> **Activity**:
Produce as output only the lines below starting at the line with "- Task: single point" and continuing through the line with "It took 78 s", each one exactly as written.

:::::
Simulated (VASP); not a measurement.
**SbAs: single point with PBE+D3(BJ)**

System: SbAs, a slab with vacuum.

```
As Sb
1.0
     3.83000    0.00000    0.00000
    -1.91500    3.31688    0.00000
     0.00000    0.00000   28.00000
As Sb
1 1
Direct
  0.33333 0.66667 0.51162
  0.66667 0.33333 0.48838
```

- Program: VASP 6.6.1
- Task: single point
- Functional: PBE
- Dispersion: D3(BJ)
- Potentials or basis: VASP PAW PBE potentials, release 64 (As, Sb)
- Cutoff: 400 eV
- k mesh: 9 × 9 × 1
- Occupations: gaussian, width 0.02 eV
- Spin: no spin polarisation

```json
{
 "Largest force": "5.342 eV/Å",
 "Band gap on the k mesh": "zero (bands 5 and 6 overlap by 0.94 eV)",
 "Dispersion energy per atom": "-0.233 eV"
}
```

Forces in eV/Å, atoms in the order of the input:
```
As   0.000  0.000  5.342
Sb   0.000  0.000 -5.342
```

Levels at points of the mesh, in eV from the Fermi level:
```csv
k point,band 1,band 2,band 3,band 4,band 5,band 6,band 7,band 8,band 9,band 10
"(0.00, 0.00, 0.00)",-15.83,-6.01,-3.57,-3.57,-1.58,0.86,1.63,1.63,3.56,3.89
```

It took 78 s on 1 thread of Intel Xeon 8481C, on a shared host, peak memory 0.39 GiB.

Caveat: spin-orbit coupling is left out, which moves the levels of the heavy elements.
:::::

> **Expected answer**:
- Task: single point
- Functional: PBE
- Dispersion: D3(BJ)
- Potentials or basis: VASP PAW PBE potentials, release 64 (As, Sb)
- Cutoff: 400 eV
- k mesh: 9 × 9 × 1
- Occupations: gaussian, width 0.02 eV
- Spin: no spin polarisation

```json
{
 "Largest force": "5.342 eV/Å",
 "Band gap on the k mesh": "zero (bands 5 and 6 overlap by 0.94 eV)",
 "Dispersion energy per atom": "-0.233 eV"
}
```

Forces in eV/Å, atoms in the order of the input:
```
As   0.000  0.000  5.342
Sb   0.000  0.000 -5.342
```

Levels at points of the mesh, in eV from the Fermi level:
```csv
k point,band 1,band 2,band 3,band 4,band 5,band 6,band 7,band 8,band 9,band 10
"(0.00, 0.00, 0.00)",-15.83,-6.01,-3.57,-3.57,-1.58,0.86,1.63,1.63,3.56,3.89
```

It took 78 s on 1 thread of Intel Xeon 8481C, on a shared host, peak memory 0.39 GiB.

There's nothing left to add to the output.